<<<<

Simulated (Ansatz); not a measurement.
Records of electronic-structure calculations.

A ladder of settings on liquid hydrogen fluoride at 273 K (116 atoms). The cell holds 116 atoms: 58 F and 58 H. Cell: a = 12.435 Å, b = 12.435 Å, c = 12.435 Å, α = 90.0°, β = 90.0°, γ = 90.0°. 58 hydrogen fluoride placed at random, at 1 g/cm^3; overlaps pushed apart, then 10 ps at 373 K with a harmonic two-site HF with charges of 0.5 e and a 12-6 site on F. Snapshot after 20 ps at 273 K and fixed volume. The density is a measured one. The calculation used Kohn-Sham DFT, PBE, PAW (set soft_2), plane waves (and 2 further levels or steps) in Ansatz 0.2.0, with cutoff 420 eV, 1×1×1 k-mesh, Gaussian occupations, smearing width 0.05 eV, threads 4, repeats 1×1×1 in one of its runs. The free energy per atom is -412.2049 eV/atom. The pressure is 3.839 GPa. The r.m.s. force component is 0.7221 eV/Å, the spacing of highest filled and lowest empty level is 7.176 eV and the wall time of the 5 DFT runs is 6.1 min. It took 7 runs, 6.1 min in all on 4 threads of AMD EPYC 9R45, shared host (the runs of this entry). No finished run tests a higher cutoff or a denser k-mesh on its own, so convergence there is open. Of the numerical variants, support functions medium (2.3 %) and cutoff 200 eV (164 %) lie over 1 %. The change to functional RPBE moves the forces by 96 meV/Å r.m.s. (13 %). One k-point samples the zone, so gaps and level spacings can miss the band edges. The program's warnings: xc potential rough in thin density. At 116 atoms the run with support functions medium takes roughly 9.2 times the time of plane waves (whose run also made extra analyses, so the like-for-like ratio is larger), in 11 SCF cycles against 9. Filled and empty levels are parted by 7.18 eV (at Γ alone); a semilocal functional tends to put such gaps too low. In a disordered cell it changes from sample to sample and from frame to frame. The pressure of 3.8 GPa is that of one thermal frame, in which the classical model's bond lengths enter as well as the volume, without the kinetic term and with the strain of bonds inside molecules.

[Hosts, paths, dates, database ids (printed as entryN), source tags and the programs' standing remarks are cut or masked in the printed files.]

>>>>

▶ _WORK REQUEST_: Start with the first line of the data and print every line exactly. The line containing "Records of electronic-structure calculations." is the last one to include.

▶ _ANSWER AREA_:
Simulated (Ansatz); not a measurement.
Records of electronic-structure calculations.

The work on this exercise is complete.